## [EXTRACTED DATA]
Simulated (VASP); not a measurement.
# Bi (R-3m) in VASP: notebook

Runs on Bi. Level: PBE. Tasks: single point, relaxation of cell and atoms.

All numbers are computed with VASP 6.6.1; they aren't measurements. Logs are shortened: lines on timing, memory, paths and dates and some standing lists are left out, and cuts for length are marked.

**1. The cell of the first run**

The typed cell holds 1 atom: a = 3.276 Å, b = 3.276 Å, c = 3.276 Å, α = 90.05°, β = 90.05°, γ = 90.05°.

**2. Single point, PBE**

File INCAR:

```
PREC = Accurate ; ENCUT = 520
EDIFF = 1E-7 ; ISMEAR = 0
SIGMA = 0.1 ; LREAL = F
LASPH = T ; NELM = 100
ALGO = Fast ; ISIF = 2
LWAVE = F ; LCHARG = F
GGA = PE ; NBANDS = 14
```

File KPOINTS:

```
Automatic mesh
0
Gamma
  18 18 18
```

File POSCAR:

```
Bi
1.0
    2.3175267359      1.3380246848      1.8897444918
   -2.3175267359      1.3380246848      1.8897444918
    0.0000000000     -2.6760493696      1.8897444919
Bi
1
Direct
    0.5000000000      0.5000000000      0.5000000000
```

## [EXERCISE]
Make an exact copy of all the entries above.

## [RESPONSE AREA]
Simulated (VASP); not a measurement.
# Bi (R-3m) in VASP: notebook

Runs on Bi. Level: PBE. Tasks: single point, relaxation of cell and atoms.

All numbers are computed with VASP 6.6.1; they aren't measurements. Logs are shortened: lines on timing, memory, paths and dates and some standing lists are left out, and cuts for length are marked.

**1. The cell of the first run**

The typed cell holds 1 atom: a = 3.276 Å, b = 3.276 Å, c = 3.276 Å, α = 90.05°, β = 90.05°, γ = 90.05°.

**2. Single point, PBE**

File INCAR:

```
PREC = Accurate ; ENCUT = 520
EDIFF = 1E-7 ; ISMEAR = 0
SIGMA = 0.1 ; LREAL = F
LASPH = T ; NELM = 100
ALGO = Fast ; ISIF = 2
LWAVE = F ; LCHARG = F
GGA = PE ; NBANDS = 14
```

File KPOINTS:

```
Automatic mesh
0
Gamma
  18 18 18
```

File POSCAR:

```
Bi
1.0
    2.3175267359      1.3380246848      1.8897444918
   -2.3175267359      1.3380246848      1.8897444918
    0.0000000000     -2.6760493696      1.8897444919
Bi
1
Direct
    0.5000000000      0.5000000000      0.5000000000
```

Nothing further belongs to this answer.